PROVIDED MATERIAL: Begin
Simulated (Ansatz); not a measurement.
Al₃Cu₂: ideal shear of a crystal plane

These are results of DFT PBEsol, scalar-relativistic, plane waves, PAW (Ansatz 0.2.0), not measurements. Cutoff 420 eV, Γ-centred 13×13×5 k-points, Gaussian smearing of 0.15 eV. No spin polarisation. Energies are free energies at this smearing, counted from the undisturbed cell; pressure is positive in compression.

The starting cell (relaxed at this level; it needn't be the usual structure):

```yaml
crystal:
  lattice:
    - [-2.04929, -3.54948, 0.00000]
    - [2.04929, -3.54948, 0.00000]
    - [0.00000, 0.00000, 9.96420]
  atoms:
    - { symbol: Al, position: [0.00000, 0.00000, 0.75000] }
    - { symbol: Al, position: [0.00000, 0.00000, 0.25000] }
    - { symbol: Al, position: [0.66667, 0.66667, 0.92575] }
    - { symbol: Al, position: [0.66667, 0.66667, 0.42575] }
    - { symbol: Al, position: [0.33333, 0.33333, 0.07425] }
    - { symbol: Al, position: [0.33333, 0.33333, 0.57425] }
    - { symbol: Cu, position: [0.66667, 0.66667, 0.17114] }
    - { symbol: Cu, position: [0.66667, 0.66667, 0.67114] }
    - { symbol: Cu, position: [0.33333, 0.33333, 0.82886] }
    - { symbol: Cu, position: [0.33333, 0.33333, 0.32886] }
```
PROVIDED MATERIAL: End

WORK ITEM
Using the records above, output exactly the lines from the first through the line that contains "These are results", with both of those included.

EXERCISE ANSWER
Simulated (Ansatz); not a measurement.
Al₃Cu₂: ideal shear of a crystal plane

These are results of DFT PBEsol, scalar-relativistic, plane waves, PAW (Ansatz 0.2.0), not measurements. Cutoff 420 eV, Γ-centred 13×13×5 k-points, Gaussian smearing of 0.15 eV. No spin polarisation. Energies are free energies at this smearing, counted from the undisturbed cell; pressure is positive in compression.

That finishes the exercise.